- **Source material**
_____

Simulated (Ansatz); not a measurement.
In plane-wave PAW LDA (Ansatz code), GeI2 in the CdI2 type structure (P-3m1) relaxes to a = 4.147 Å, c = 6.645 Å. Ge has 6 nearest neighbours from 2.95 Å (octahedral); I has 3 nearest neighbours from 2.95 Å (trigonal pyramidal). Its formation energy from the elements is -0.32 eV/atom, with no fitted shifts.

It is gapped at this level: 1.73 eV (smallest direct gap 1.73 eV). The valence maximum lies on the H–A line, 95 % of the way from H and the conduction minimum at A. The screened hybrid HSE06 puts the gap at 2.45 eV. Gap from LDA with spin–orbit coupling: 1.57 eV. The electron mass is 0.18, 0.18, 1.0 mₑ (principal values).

_____

- **Work instruction**
Every entry above, from first to last, should be repeated exactly.

- **Response area**
Simulated (Ansatz); not a measurement.
In plane-wave PAW LDA (Ansatz code), GeI2 in the CdI2 type structure (P-3m1) relaxes to a = 4.147 Å, c = 6.645 Å. Ge has 6 nearest neighbours from 2.95 Å (octahedral); I has 3 nearest neighbours from 2.95 Å (trigonal pyramidal). Its formation energy from the elements is -0.32 eV/atom, with no fitted shifts.

It is gapped at this level: 1.73 eV (smallest direct gap 1.73 eV). The valence maximum lies on the H–A line, 95 % of the way from H and the conduction minimum at A. The screened hybrid HSE06 puts the gap at 2.45 eV. Gap from LDA with spin–orbit coupling: 1.57 eV. The electron mass is 0.18, 0.18, 1.0 mₑ (principal values).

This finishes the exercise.